[Work task] Take the material below and output exactly the run of lines from the one containing "(b) biaxial strain" down to the one containing "(c) biaxial strain", with both included.

[Given data]
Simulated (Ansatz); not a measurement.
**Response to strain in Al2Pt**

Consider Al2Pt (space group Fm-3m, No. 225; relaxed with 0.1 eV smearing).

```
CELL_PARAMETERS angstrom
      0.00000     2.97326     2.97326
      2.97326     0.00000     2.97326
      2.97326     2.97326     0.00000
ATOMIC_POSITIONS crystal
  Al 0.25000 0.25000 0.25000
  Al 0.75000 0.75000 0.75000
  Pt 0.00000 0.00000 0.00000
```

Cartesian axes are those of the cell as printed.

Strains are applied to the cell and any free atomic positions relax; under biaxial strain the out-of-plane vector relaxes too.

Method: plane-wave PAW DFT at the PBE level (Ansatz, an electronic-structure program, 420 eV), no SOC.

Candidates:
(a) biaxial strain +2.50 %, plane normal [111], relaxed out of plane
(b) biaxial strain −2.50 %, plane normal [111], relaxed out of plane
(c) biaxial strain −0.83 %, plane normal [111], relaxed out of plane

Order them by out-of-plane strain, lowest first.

[Your solution]
(b) biaxial strain −2.50 %, plane normal [111], relaxed out of plane
(c) biaxial strain −0.83 %, plane normal [111], relaxed out of plane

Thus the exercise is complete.